__Entries supplied__.
'''

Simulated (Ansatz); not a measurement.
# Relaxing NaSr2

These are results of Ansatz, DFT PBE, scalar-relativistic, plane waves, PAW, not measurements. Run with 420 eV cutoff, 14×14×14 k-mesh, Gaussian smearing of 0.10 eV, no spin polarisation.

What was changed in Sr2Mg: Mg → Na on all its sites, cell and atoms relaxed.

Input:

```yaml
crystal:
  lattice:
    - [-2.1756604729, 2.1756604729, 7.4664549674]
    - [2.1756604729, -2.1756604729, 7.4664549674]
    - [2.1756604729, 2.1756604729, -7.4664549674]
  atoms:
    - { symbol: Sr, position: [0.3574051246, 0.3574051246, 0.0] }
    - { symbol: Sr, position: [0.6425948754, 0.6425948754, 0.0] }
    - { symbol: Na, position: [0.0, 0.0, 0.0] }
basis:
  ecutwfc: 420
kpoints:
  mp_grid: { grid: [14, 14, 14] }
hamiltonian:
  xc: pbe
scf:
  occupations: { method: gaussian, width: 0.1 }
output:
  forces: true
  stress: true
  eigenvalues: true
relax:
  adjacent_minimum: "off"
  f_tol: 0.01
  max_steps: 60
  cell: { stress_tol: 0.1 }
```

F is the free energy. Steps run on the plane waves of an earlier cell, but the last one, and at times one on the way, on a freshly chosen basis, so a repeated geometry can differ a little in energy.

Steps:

'''

__Work order__. Please write out the material word for word from its first line through the line holding "F is the free", including both, and no line past it.

__Task output__.
Simulated (Ansatz); not a measurement.
# Relaxing NaSr2

These are results of Ansatz, DFT PBE, scalar-relativistic, plane waves, PAW, not measurements. Run with 420 eV cutoff, 14×14×14 k-mesh, Gaussian smearing of 0.10 eV, no spin polarisation.

What was changed in Sr2Mg: Mg → Na on all its sites, cell and atoms relaxed.

Input:

```yaml
crystal:
  lattice:
    - [-2.1756604729, 2.1756604729, 7.4664549674]
    - [2.1756604729, -2.1756604729, 7.4664549674]
    - [2.1756604729, 2.1756604729, -7.4664549674]
  atoms:
    - { symbol: Sr, position: [0.3574051246, 0.3574051246, 0.0] }
    - { symbol: Sr, position: [0.6425948754, 0.6425948754, 0.0] }
    - { symbol: Na, position: [0.0, 0.0, 0.0] }
basis:
  ecutwfc: 420
kpoints:
  mp_grid: { grid: [14, 14, 14] }
hamiltonian:
  xc: pbe
scf:
  occupations: { method: gaussian, width: 0.1 }
output:
  forces: true
  stress: true
  eigenvalues: true
relax:
  adjacent_minimum: "off"
  f_tol: 0.01
  max_steps: 60
  cell: { stress_tol: 0.1 }
```

F is the free energy. Steps run on the plane waves of an earlier cell, but the last one, and at times one on the way, on a freshly chosen basis, so a repeated geometry can differ a little in energy.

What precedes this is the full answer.